(Beginning of MATERIAL PROVIDED)

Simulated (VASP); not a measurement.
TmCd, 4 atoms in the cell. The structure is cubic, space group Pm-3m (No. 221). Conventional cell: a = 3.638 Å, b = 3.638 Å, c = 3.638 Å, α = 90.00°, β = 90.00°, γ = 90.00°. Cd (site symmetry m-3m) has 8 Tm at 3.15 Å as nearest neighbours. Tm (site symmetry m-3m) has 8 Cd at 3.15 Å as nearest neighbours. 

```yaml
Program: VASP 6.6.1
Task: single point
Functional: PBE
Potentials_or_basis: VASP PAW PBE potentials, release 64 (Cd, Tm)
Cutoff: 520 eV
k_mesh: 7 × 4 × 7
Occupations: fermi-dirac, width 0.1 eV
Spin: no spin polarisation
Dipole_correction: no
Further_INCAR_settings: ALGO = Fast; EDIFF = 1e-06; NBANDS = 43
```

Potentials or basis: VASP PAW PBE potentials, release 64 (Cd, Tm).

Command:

(End of MATERIAL PROVIDED)

• _WORK ORDER_
When you reach the line with "TmCd, 4 atoms" in the records above, start writing out lines exactly, and stop once the line with "Potentials or basis: VASP" has been written; include nothing else.

• _TASK ANSWER_
TmCd, 4 atoms in the cell. The structure is cubic, space group Pm-3m (No. 221). Conventional cell: a = 3.638 Å, b = 3.638 Å, c = 3.638 Å, α = 90.00°, β = 90.00°, γ = 90.00°. Cd (site symmetry m-3m) has 8 Tm at 3.15 Å as nearest neighbours. Tm (site symmetry m-3m) has 8 Cd at 3.15 Å as nearest neighbours. 

```yaml
Program: VASP 6.6.1
Task: single point
Functional: PBE
Potentials_or_basis: VASP PAW PBE potentials, release 64 (Cd, Tm)
Cutoff: 520 eV
k_mesh: 7 × 4 × 7
Occupations: fermi-dirac, width 0.1 eV
Spin: no spin polarisation
Dipole_correction: no
Further_INCAR_settings: ALGO = Fast; EDIFF = 1e-06; NBANDS = 43
```

Potentials or basis: VASP PAW PBE potentials, release 64 (Cd, Tm).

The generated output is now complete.